Output the entries verbatim, including every line.

_ _ _ _ _
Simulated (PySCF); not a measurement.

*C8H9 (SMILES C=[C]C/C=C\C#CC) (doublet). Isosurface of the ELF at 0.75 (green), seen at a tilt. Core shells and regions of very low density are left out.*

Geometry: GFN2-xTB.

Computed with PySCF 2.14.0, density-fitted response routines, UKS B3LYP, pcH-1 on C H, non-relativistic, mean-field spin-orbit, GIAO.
_ _ _ _ _

— PROBLEM SOLUTION —
Simulated (PySCF); not a measurement.

*C8H9 (SMILES C=[C]C/C=C\C#CC) (doublet). Isosurface of the ELF at 0.75 (green), seen at a tilt. Core shells and regions of very low density are left out.*

Geometry: GFN2-xTB.

Computed with PySCF 2.14.0, density-fitted response routines, UKS B3LYP, pcH-1 on C H, non-relativistic, mean-field spin-orbit, GIAO.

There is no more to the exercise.